Extracted records.
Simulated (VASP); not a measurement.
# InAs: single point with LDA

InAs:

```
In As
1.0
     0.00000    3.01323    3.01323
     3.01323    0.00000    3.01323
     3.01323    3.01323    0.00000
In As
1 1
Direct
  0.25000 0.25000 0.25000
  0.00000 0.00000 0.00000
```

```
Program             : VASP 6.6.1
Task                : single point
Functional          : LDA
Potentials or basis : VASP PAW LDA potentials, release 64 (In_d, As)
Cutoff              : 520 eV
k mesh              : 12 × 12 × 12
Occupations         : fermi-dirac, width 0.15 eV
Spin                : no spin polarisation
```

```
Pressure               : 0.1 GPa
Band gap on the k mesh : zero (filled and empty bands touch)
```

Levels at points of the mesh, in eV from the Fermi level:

Work task. All of the material must be given again, exactly as it appears above.

Task output.
Simulated (VASP); not a measurement.
# InAs: single point with LDA

InAs:

```
In As
1.0
     0.00000    3.01323    3.01323
     3.01323    0.00000    3.01323
     3.01323    3.01323    0.00000
In As
1 1
Direct
  0.25000 0.25000 0.25000
  0.00000 0.00000 0.00000
```

```
Program             : VASP 6.6.1
Task                : single point
Functional          : LDA
Potentials or basis : VASP PAW LDA potentials, release 64 (In_d, As)
Cutoff              : 520 eV
k mesh              : 12 × 12 × 12
Occupations         : fermi-dirac, width 0.15 eV
Spin                : no spin polarisation
```

```
Pressure               : 0.1 GPa
Band gap on the k mesh : zero (filled and empty bands touch)
```

Levels at points of the mesh, in eV from the Fermi level:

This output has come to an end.